> **Required action**
Up through the line that contains "VASP | Ansatz |", retype the entries exactly, beginning at the very first line.

> **Data to examine**
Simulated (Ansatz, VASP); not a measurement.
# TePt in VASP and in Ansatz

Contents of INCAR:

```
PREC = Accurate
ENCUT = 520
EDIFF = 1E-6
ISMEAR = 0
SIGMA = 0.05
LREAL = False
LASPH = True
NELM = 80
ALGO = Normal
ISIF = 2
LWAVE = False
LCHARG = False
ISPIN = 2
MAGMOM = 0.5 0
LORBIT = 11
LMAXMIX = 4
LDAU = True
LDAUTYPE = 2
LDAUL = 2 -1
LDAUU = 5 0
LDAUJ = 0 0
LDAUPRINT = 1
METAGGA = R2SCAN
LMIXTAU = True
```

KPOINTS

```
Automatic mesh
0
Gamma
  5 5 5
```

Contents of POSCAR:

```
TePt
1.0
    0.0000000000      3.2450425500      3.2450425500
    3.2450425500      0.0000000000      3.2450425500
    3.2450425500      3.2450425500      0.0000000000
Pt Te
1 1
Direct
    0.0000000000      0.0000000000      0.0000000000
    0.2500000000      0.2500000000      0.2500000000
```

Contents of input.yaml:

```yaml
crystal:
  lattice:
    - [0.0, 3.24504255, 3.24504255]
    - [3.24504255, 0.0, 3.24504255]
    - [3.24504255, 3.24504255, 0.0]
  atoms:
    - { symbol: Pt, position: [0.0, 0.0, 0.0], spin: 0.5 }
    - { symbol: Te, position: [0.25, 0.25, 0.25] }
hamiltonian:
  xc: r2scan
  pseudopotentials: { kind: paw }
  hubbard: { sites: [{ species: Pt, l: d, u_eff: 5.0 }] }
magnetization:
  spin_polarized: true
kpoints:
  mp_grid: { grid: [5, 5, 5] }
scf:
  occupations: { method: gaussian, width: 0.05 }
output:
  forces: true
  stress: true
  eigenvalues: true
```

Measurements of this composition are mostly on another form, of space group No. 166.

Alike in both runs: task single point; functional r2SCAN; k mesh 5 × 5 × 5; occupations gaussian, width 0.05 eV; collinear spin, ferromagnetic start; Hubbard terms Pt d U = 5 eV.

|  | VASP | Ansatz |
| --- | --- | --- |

> **Task answer**
Simulated (Ansatz, VASP); not a measurement.
# TePt in VASP and in Ansatz

Contents of INCAR:

```
PREC = Accurate
ENCUT = 520
EDIFF = 1E-6
ISMEAR = 0
SIGMA = 0.05
LREAL = False
LASPH = True
NELM = 80
ALGO = Normal
ISIF = 2
LWAVE = False
LCHARG = False
ISPIN = 2
MAGMOM = 0.5 0
LORBIT = 11
LMAXMIX = 4
LDAU = True
LDAUTYPE = 2
LDAUL = 2 -1
LDAUU = 5 0
LDAUJ = 0 0
LDAUPRINT = 1
METAGGA = R2SCAN
LMIXTAU = True
```

KPOINTS

```
Automatic mesh
0
Gamma
  5 5 5
```

Contents of POSCAR:

```
TePt
1.0
    0.0000000000      3.2450425500      3.2450425500
    3.2450425500      0.0000000000      3.2450425500
    3.2450425500      3.2450425500      0.0000000000
Pt Te
1 1
Direct
    0.0000000000      0.0000000000      0.0000000000
    0.2500000000      0.2500000000      0.2500000000
```

Contents of input.yaml:

```yaml
crystal:
  lattice:
    - [0.0, 3.24504255, 3.24504255]
    - [3.24504255, 0.0, 3.24504255]
    - [3.24504255, 3.24504255, 0.0]
  atoms:
    - { symbol: Pt, position: [0.0, 0.0, 0.0], spin: 0.5 }
    - { symbol: Te, position: [0.25, 0.25, 0.25] }
hamiltonian:
  xc: r2scan
  pseudopotentials: { kind: paw }
  hubbard: { sites: [{ species: Pt, l: d, u_eff: 5.0 }] }
magnetization:
  spin_polarized: true
kpoints:
  mp_grid: { grid: [5, 5, 5] }
scf:
  occupations: { method: gaussian, width: 0.05 }
output:
  forces: true
  stress: true
  eigenvalues: true
```

Measurements of this composition are mostly on another form, of space group No. 166.

Alike in both runs: task single point; functional r2SCAN; k mesh 5 × 5 × 5; occupations gaussian, width 0.05 eV; collinear spin, ferromagnetic start; Hubbard terms Pt d U = 5 eV.

|  | VASP | Ansatz |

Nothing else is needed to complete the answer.